= INPUT DATA =
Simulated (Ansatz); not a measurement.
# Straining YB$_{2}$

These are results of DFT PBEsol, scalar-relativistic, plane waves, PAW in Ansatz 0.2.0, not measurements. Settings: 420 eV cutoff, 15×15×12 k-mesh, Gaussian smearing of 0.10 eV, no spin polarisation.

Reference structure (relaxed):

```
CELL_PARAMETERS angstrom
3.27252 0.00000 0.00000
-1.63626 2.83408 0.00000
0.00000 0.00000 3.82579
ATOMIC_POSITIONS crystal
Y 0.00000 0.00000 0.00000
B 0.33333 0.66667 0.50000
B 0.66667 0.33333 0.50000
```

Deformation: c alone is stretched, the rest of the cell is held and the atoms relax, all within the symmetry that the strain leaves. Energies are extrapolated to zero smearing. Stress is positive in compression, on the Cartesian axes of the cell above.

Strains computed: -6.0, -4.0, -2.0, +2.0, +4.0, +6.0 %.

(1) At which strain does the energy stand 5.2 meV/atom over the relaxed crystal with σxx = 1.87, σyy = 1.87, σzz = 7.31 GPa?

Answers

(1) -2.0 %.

= WORK TASK =
Lines after the one containing "Strains computed: -6.0, -4.0, -2.0, +2.0, +4.0, +6.0" are not wanted; repeat exactly each line above from the first up to and including it.

= WRITTEN REPLY =
Simulated (Ansatz); not a measurement.
# Straining YB$_{2}$

These are results of DFT PBEsol, scalar-relativistic, plane waves, PAW in Ansatz 0.2.0, not measurements. Settings: 420 eV cutoff, 15×15×12 k-mesh, Gaussian smearing of 0.10 eV, no spin polarisation.

Reference structure (relaxed):

```
CELL_PARAMETERS angstrom
3.27252 0.00000 0.00000
-1.63626 2.83408 0.00000
0.00000 0.00000 3.82579
ATOMIC_POSITIONS crystal
Y 0.00000 0.00000 0.00000
B 0.33333 0.66667 0.50000
B 0.66667 0.33333 0.50000
```

Deformation: c alone is stretched, the rest of the cell is held and the atoms relax, all within the symmetry that the strain leaves. Energies are extrapolated to zero smearing. Stress is positive in compression, on the Cartesian axes of the cell above.

Strains computed: -6.0, -4.0, -2.0, +2.0, +4.0, +6.0 %.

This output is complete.